= Data extract =
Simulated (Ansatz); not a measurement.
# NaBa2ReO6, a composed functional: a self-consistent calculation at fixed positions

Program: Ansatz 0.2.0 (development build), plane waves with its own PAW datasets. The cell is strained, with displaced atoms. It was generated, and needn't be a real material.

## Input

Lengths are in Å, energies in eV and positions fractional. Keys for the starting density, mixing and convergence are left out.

= Brief =
Would you transcribe the entries above exactly as they appear?

= Answer area =
Simulated (Ansatz); not a measurement.
# NaBa2ReO6, a composed functional: a self-consistent calculation at fixed positions

Program: Ansatz 0.2.0 (development build), plane waves with its own PAW datasets. The cell is strained, with displaced atoms. It was generated, and needn't be a real material.

## Input

Lengths are in Å, energies in eV and positions fractional. Keys for the starting density, mixing and convergence are left out.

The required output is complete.